(WORK TASK)
Word for word, restate the lines of the material below from its first line through the one containing "band | 2.30 eV |". Omit the rest.

(GIVEN ENTRIES)
*** Block opens ***
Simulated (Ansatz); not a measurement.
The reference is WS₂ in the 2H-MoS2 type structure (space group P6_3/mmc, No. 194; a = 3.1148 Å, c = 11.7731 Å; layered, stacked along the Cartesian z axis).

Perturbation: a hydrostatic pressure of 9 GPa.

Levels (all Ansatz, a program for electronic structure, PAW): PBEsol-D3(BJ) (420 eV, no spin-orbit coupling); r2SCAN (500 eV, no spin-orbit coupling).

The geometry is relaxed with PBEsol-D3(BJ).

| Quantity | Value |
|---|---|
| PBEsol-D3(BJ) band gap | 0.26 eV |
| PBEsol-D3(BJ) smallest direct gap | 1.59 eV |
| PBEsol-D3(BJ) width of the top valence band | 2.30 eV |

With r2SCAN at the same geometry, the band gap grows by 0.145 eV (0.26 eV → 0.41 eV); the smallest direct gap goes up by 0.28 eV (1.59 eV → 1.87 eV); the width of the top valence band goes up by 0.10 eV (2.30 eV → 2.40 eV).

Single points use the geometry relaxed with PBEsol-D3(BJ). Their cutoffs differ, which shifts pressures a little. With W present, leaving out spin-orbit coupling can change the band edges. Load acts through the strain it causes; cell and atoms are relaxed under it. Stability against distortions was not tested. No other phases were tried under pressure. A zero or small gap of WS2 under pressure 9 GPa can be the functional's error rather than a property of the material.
*** Block closes ***

(TASK OUTPUT)
Simulated (Ansatz); not a measurement.
The reference is WS₂ in the 2H-MoS2 type structure (space group P6_3/mmc, No. 194; a = 3.1148 Å, c = 11.7731 Å; layered, stacked along the Cartesian z axis).

Perturbation: a hydrostatic pressure of 9 GPa.

Levels (all Ansatz, a program for electronic structure, PAW): PBEsol-D3(BJ) (420 eV, no spin-orbit coupling); r2SCAN (500 eV, no spin-orbit coupling).

The geometry is relaxed with PBEsol-D3(BJ).

| Quantity | Value |
|---|---|
| PBEsol-D3(BJ) band gap | 0.26 eV |
| PBEsol-D3(BJ) smallest direct gap | 1.59 eV |
| PBEsol-D3(BJ) width of the top valence band | 2.30 eV |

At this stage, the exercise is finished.